◆ Activity
Beginning with the first line below, please restate each line exactly, down to and including the line containing "What was changed: 6".

◆ Data
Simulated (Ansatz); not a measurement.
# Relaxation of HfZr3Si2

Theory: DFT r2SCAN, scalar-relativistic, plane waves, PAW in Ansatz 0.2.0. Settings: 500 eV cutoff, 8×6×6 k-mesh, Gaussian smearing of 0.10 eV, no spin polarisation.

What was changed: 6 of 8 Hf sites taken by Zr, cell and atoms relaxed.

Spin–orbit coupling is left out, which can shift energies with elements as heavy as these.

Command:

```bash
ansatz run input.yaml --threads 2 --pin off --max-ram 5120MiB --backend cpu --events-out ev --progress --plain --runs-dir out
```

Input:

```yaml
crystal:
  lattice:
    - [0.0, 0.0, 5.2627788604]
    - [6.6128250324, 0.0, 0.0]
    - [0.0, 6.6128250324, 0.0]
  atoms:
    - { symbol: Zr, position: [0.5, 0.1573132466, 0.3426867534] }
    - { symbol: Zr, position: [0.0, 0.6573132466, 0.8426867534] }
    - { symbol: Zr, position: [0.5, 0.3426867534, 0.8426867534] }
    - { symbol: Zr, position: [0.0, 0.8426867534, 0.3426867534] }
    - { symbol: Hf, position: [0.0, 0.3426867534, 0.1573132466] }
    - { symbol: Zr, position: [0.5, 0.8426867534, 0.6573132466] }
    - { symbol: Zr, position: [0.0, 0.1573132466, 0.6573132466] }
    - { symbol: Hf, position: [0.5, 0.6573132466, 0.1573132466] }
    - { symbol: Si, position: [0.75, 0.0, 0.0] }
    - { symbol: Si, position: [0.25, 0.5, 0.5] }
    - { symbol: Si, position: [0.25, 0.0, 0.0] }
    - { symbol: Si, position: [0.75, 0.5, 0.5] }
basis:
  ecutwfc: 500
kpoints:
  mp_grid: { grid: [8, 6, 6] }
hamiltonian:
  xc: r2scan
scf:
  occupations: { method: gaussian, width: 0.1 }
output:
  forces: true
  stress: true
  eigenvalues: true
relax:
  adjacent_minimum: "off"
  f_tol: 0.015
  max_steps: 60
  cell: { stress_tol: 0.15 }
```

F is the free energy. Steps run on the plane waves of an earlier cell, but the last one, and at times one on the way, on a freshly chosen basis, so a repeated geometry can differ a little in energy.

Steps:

◆ Result
Simulated (Ansatz); not a measurement.
# Relaxation of HfZr3Si2

Theory: DFT r2SCAN, scalar-relativistic, plane waves, PAW in Ansatz 0.2.0. Settings: 500 eV cutoff, 8×6×6 k-mesh, Gaussian smearing of 0.10 eV, no spin polarisation.

What was changed: 6 of 8 Hf sites taken by Zr, cell and atoms relaxed.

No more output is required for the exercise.